Exercise:
Reproduce the lines of the listing exactly, beginning at the top, until the line with "An exercise on" has been reproduced too.

Given data:
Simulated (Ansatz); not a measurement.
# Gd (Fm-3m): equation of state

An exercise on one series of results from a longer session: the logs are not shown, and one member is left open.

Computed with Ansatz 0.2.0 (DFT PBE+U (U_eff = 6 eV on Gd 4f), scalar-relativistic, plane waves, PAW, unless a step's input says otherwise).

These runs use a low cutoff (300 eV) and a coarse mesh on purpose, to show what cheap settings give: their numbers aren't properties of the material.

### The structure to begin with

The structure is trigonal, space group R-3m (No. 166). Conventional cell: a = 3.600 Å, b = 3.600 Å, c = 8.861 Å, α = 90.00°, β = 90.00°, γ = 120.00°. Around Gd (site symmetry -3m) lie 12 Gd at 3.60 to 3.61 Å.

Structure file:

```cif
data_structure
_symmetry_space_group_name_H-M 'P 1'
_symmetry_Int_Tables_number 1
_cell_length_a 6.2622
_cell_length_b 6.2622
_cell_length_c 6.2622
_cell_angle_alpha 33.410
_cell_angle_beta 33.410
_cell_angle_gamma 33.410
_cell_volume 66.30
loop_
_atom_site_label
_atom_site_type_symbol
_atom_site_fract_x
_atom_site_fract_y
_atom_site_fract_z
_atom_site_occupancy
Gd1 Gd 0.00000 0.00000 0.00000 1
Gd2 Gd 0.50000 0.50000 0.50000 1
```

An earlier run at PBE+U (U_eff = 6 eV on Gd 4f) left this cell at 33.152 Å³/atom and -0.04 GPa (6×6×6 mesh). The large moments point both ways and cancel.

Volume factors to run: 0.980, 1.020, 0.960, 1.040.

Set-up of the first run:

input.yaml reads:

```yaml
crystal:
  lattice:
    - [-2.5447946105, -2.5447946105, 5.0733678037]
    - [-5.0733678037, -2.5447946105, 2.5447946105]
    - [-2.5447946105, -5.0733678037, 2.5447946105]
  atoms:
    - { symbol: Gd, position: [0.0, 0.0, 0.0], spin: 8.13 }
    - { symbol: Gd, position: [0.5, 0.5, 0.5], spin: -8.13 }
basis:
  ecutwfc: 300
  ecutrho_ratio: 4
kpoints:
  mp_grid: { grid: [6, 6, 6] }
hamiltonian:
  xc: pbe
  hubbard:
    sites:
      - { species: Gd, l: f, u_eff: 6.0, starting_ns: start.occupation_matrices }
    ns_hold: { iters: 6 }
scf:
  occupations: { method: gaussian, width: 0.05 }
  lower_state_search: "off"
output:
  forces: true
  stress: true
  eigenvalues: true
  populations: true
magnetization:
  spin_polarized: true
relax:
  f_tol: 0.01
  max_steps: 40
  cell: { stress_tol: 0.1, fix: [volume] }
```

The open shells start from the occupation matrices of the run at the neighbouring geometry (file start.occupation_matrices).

Reply:
Simulated (Ansatz); not a measurement.
# Gd (Fm-3m): equation of state

An exercise on one series of results from a longer session: the logs are not shown, and one member is left open.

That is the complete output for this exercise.